Supplied material —
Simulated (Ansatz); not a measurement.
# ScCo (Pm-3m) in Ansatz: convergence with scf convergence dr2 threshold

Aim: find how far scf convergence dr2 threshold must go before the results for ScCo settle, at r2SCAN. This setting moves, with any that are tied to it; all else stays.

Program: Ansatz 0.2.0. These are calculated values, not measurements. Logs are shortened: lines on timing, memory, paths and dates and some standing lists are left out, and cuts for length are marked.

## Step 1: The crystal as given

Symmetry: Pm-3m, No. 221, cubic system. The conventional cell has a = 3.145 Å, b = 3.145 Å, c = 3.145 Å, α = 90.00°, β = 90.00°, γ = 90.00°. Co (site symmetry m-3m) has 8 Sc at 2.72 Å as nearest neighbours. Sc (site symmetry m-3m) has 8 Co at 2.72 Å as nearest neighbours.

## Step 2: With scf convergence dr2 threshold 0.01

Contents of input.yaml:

Work task — Reproduce exactly what is written in the listing above.

Problem solution —
Simulated (Ansatz); not a measurement.
# ScCo (Pm-3m) in Ansatz: convergence with scf convergence dr2 threshold

Aim: find how far scf convergence dr2 threshold must go before the results for ScCo settle, at r2SCAN. This setting moves, with any that are tied to it; all else stays.

Program: Ansatz 0.2.0. These are calculated values, not measurements. Logs are shortened: lines on timing, memory, paths and dates and some standing lists are left out, and cuts for length are marked.

## Step 1: The crystal as given

Symmetry: Pm-3m, No. 221, cubic system. The conventional cell has a = 3.145 Å, b = 3.145 Å, c = 3.145 Å, α = 90.00°, β = 90.00°, γ = 90.00°. Co (site symmetry m-3m) has 8 Sc at 2.72 Å as nearest neighbours. Sc (site symmetry m-3m) has 8 Co at 2.72 Å as nearest neighbours.

## Step 2: With scf convergence dr2 threshold 0.01

Contents of input.yaml:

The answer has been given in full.